**Assignment**
Only the opening lines of the listing, through the one with "One imaginary mode, 804i", are to be retyped, each exactly as it stands.

**Data under study**
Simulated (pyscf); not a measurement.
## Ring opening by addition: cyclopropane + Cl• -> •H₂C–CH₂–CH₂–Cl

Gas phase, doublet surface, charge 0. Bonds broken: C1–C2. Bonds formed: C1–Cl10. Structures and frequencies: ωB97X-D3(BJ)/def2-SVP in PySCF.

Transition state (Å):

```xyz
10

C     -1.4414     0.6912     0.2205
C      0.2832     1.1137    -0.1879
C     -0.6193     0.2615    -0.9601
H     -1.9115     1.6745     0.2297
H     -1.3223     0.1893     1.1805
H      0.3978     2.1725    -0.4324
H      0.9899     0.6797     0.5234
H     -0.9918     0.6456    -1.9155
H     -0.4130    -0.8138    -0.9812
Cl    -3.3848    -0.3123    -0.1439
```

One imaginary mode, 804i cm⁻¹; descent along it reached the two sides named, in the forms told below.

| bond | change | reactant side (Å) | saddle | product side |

**Written solution**
Simulated (pyscf); not a measurement.
## Ring opening by addition: cyclopropane + Cl• -> •H₂C–CH₂–CH₂–Cl

Gas phase, doublet surface, charge 0. Bonds broken: C1–C2. Bonds formed: C1–Cl10. Structures and frequencies: ωB97X-D3(BJ)/def2-SVP in PySCF.

Transition state (Å):

```xyz
10

C     -1.4414     0.6912     0.2205
C      0.2832     1.1137    -0.1879
C     -0.6193     0.2615    -0.9601
H     -1.9115     1.6745     0.2297
H     -1.3223     0.1893     1.1805
H      0.3978     2.1725    -0.4324
H      0.9899     0.6797     0.5234
H     -0.9918     0.6456    -1.9155
H     -0.4130    -0.8138    -0.9812
Cl    -3.3848    -0.3123    -0.1439
```

One imaginary mode, 804i cm⁻¹; descent along it reached the two sides named, in the forms told below.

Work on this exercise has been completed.